◆ WORK ORDER:
The records are given next. Repeat each one exactly.

|---|
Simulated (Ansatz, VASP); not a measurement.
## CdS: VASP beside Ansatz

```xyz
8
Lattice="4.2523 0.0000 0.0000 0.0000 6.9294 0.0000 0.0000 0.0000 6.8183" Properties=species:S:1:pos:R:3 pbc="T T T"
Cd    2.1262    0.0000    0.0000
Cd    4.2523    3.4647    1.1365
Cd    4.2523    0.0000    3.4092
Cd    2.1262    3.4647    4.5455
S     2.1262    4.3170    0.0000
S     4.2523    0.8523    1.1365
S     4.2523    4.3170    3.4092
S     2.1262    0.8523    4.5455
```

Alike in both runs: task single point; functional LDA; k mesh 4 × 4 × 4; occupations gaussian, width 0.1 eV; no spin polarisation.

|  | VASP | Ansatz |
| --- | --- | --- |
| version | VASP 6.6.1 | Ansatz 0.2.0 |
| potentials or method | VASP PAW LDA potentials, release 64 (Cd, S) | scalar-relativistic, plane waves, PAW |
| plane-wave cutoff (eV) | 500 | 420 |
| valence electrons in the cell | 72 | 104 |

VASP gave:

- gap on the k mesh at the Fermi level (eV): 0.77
|---|

◆ EXERCISE RESPONSE:
Simulated (Ansatz, VASP); not a measurement.
## CdS: VASP beside Ansatz

```xyz
8
Lattice="4.2523 0.0000 0.0000 0.0000 6.9294 0.0000 0.0000 0.0000 6.8183" Properties=species:S:1:pos:R:3 pbc="T T T"
Cd    2.1262    0.0000    0.0000
Cd    4.2523    3.4647    1.1365
Cd    4.2523    0.0000    3.4092
Cd    2.1262    3.4647    4.5455
S     2.1262    4.3170    0.0000
S     4.2523    0.8523    1.1365
S     4.2523    4.3170    3.4092
S     2.1262    0.8523    4.5455
```

Alike in both runs: task single point; functional LDA; k mesh 4 × 4 × 4; occupations gaussian, width 0.1 eV; no spin polarisation.

|  | VASP | Ansatz |
| --- | --- | --- |
| version | VASP 6.6.1 | Ansatz 0.2.0 |
| potentials or method | VASP PAW LDA potentials, release 64 (Cd, S) | scalar-relativistic, plane waves, PAW |
| plane-wave cutoff (eV) | 500 | 420 |
| valence electrons in the cell | 72 | 104 |

VASP gave:

- gap on the k mesh at the Fermi level (eV): 0.77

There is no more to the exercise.